- _WORK ORDER_
Where the records below show a line containing "Changing the growth", start copying; end with the line containing "x is the atom", and copy it too.

______

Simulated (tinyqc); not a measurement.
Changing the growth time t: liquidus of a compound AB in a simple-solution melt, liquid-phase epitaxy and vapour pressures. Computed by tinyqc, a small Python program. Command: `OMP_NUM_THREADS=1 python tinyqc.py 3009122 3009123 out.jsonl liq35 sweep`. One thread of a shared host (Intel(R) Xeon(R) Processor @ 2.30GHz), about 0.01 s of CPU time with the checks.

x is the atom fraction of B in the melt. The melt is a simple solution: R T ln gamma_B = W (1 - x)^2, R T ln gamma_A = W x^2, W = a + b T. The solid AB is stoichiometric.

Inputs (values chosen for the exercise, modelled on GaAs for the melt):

______

- _WRITTEN SOLUTION_
Changing the growth time t: liquidus of a compound AB in a simple-solution melt, liquid-phase epitaxy and vapour pressures. Computed by tinyqc, a small Python program. Command: `OMP_NUM_THREADS=1 python tinyqc.py 3009122 3009123 out.jsonl liq35 sweep`. One thread of a shared host (Intel(R) Xeon(R) Processor @ 2.30GHz), about 0.01 s of CPU time with the checks.

x is the atom fraction of B in the melt. The melt is a simple solution: R T ln gamma_B = W (1 - x)^2, R T ln gamma_A = W x^2, W = a + b T. The solid AB is stoichiometric.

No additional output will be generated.